All of the entries need to be written out again, exactly as they are.

_DATA PROVIDED_.
+--
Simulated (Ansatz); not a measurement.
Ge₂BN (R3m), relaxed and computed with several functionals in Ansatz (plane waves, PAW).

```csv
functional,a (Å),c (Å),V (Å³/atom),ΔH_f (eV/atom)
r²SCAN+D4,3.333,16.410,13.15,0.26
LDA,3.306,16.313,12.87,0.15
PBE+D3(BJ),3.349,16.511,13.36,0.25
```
+--

_WRITTEN ANSWER_.
Simulated (Ansatz); not a measurement.
Ge₂BN (R3m), relaxed and computed with several functionals in Ansatz (plane waves, PAW).

```csv
functional,a (Å),c (Å),V (Å³/atom),ΔH_f (eV/atom)
r²SCAN+D4,3.333,16.410,13.15,0.26
LDA,3.306,16.313,12.87,0.15
PBE+D3(BJ),3.349,16.511,13.36,0.25
```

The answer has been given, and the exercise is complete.